*REQUIREMENT*
A verbatim reproduction of the lines below, from the line containing "0.96 | 0.00 |" through the line containing "15.06 | -0.01 |", both ends included, is the whole required output.

*SUPPLIED ENTRIES*
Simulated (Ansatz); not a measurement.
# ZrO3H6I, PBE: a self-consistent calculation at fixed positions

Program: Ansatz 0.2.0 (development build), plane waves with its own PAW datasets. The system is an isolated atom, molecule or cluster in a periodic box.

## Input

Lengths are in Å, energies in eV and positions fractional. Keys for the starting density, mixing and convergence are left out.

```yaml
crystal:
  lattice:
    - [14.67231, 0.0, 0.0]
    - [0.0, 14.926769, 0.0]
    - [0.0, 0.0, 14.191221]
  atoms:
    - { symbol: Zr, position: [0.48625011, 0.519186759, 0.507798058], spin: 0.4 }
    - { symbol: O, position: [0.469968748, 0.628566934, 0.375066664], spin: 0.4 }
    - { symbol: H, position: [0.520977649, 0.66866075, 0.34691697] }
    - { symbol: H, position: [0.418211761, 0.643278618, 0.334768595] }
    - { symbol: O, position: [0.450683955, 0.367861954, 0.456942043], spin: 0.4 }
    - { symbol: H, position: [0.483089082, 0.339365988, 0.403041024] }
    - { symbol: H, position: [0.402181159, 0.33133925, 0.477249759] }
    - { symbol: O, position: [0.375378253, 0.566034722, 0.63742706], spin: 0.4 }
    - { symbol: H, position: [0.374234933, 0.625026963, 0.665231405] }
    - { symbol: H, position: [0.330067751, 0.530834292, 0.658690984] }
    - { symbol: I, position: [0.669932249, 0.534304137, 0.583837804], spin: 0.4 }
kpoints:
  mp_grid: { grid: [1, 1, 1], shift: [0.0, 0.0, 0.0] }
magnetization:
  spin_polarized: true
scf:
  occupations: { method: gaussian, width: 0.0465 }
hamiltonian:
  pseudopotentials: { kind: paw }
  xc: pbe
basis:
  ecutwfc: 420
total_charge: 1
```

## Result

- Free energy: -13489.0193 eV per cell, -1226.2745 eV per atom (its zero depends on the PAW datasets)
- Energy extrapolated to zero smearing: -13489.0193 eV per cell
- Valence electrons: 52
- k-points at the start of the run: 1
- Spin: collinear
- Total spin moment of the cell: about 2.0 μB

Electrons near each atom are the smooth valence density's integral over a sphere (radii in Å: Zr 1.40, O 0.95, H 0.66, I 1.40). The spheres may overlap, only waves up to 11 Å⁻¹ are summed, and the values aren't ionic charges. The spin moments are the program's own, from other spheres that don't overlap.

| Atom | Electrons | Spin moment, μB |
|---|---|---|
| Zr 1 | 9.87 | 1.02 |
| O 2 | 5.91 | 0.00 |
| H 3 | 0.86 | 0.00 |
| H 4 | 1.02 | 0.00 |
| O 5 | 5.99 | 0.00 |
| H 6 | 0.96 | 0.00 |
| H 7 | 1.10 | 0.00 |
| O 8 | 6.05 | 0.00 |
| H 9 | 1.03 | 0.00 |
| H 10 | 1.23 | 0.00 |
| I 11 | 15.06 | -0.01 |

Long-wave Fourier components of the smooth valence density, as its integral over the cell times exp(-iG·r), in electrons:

*EXERCISE RESULT*
| H 6 | 0.96 | 0.00 |
| H 7 | 1.10 | 0.00 |
| O 8 | 6.05 | 0.00 |
| H 9 | 1.03 | 0.00 |
| H 10 | 1.23 | 0.00 |
| I 11 | 15.06 | -0.01 |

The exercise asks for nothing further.